> ACTION ITEM:
Each entry must be returned exactly. None may be omitted.

EXTRACTED ENTRIES below:

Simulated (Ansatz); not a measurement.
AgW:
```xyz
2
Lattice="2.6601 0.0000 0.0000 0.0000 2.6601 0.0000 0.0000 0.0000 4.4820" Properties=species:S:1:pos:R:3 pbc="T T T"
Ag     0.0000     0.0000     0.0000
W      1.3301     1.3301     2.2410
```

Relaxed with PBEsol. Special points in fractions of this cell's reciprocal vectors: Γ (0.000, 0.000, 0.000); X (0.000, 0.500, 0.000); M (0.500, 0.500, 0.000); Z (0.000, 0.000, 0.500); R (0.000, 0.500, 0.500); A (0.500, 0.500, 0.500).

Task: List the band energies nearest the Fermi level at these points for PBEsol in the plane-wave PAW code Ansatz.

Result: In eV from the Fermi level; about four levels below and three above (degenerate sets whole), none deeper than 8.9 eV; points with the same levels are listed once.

End of EXTRACTED ENTRIES.

> WORKED SOLUTION:
Simulated (Ansatz); not a measurement.
AgW:
```xyz
2
Lattice="2.6601 0.0000 0.0000 0.0000 2.6601 0.0000 0.0000 0.0000 4.4820" Properties=species:S:1:pos:R:3 pbc="T T T"
Ag     0.0000     0.0000     0.0000
W      1.3301     1.3301     2.2410
```

Relaxed with PBEsol. Special points in fractions of this cell's reciprocal vectors: Γ (0.000, 0.000, 0.000); X (0.000, 0.500, 0.000); M (0.500, 0.500, 0.000); Z (0.000, 0.000, 0.500); R (0.000, 0.500, 0.500); A (0.500, 0.500, 0.500).

Task: List the band energies nearest the Fermi level at these points for PBEsol in the plane-wave PAW code Ansatz.

Result: In eV from the Fermi level; about four levels below and three above (degenerate sets whole), none deeper than 8.9 eV; points with the same levels are listed once.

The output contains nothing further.